Work item -> Repeat verbatim only the lines from the opening of the material below through the one that contains "Calculated with Ansatz".

****

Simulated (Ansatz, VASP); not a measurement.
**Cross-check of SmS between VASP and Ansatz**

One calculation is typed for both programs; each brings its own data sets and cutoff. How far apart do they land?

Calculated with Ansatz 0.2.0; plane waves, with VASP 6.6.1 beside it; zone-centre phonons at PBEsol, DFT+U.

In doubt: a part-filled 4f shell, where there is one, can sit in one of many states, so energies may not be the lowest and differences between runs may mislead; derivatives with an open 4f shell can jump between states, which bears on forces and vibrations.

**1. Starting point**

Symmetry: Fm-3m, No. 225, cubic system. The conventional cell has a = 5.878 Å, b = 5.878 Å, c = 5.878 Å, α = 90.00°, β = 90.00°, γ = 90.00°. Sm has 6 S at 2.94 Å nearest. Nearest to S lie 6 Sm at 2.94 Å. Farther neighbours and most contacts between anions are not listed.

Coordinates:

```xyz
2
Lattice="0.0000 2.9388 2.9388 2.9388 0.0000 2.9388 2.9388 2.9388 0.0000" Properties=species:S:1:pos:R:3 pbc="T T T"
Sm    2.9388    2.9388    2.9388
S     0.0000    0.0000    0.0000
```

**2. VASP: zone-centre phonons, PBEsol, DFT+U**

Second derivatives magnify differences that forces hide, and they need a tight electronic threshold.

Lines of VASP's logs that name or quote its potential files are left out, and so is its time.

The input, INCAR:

****

Your response ->
Simulated (Ansatz, VASP); not a measurement.
**Cross-check of SmS between VASP and Ansatz**

One calculation is typed for both programs; each brings its own data sets and cutoff. How far apart do they land?

Calculated with Ansatz 0.2.0; plane waves, with VASP 6.6.1 beside it; zone-centre phonons at PBEsol, DFT+U.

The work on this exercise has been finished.